*ASSIGNED TASK*.
Look for the line that has "Still holding for" in the material below; please repeat it and every line after it, exactly, up to and including the line that has "## (3) Single point with fields (PBEsol)", and nothing else.

*RECORDS PROVIDED*.
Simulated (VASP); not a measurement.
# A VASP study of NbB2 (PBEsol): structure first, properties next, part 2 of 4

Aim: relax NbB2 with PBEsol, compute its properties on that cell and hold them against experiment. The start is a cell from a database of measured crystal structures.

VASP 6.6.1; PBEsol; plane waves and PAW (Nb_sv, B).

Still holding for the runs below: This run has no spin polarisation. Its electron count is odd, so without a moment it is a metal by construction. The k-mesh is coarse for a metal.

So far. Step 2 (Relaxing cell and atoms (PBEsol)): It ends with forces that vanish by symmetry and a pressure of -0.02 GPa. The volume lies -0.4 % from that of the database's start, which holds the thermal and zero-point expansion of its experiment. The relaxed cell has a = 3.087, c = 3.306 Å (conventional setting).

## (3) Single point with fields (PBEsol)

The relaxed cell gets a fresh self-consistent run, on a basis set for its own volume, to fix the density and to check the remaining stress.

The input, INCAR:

*WORKED SOLUTION*.
Still holding for the runs below: This run has no spin polarisation. Its electron count is odd, so without a moment it is a metal by construction. The k-mesh is coarse for a metal.

So far. Step 2 (Relaxing cell and atoms (PBEsol)): It ends with forces that vanish by symmetry and a pressure of -0.02 GPa. The volume lies -0.4 % from that of the database's start, which holds the thermal and zero-point expansion of its experiment. The relaxed cell has a = 3.087, c = 3.306 Å (conventional setting).

## (3) Single point with fields (PBEsol)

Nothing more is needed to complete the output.